→ REQUIREMENT
Only one stretch of the data below should be repeated: the lines from the line containing "Worked calculation: leakage" through the line containing "## Field and tunnelling without traps", inclusive, exactly as they are.

→ INPUT DATA
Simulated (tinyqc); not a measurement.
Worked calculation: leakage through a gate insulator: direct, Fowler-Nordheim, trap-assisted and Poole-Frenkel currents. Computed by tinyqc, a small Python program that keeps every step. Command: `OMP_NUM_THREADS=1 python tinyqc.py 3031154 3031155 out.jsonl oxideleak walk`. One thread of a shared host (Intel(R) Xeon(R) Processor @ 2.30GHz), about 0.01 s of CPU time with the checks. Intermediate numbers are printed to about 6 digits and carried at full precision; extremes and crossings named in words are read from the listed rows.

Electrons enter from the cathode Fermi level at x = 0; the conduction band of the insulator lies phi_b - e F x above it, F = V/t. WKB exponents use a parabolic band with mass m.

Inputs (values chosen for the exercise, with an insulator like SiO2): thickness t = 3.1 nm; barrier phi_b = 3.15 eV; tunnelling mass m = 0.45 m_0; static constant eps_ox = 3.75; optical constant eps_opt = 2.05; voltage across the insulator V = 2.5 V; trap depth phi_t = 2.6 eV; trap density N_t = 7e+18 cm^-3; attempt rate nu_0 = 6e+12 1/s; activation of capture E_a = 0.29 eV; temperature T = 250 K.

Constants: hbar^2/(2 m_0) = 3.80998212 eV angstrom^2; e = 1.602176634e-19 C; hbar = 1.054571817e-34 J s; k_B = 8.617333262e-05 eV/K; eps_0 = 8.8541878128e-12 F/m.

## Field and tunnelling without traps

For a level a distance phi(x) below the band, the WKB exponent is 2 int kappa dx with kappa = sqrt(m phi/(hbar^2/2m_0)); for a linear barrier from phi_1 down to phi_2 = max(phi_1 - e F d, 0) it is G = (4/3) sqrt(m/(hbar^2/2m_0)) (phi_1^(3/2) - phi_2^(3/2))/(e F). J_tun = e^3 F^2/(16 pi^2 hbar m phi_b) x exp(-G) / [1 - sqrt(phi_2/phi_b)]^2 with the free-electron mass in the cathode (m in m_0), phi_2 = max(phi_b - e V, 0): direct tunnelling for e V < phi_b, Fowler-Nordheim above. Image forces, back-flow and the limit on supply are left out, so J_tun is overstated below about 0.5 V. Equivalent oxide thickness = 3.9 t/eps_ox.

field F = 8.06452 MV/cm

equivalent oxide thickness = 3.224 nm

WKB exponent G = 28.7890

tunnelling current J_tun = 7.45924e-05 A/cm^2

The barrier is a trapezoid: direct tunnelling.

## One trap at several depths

→ EXERCISE RESPONSE
Worked calculation: leakage through a gate insulator: direct, Fowler-Nordheim, trap-assisted and Poole-Frenkel currents. Computed by tinyqc, a small Python program that keeps every step. Command: `OMP_NUM_THREADS=1 python tinyqc.py 3031154 3031155 out.jsonl oxideleak walk`. One thread of a shared host (Intel(R) Xeon(R) Processor @ 2.30GHz), about 0.01 s of CPU time with the checks. Intermediate numbers are printed to about 6 digits and carried at full precision; extremes and crossings named in words are read from the listed rows.

Electrons enter from the cathode Fermi level at x = 0; the conduction band of the insulator lies phi_b - e F x above it, F = V/t. WKB exponents use a parabolic band with mass m.

Inputs (values chosen for the exercise, with an insulator like SiO2): thickness t = 3.1 nm; barrier phi_b = 3.15 eV; tunnelling mass m = 0.45 m_0; static constant eps_ox = 3.75; optical constant eps_opt = 2.05; voltage across the insulator V = 2.5 V; trap depth phi_t = 2.6 eV; trap density N_t = 7e+18 cm^-3; attempt rate nu_0 = 6e+12 1/s; activation of capture E_a = 0.29 eV; temperature T = 250 K.

Constants: hbar^2/(2 m_0) = 3.80998212 eV angstrom^2; e = 1.602176634e-19 C; hbar = 1.054571817e-34 J s; k_B = 8.617333262e-05 eV/K; eps_0 = 8.8541878128e-12 F/m.

## Field and tunnelling without traps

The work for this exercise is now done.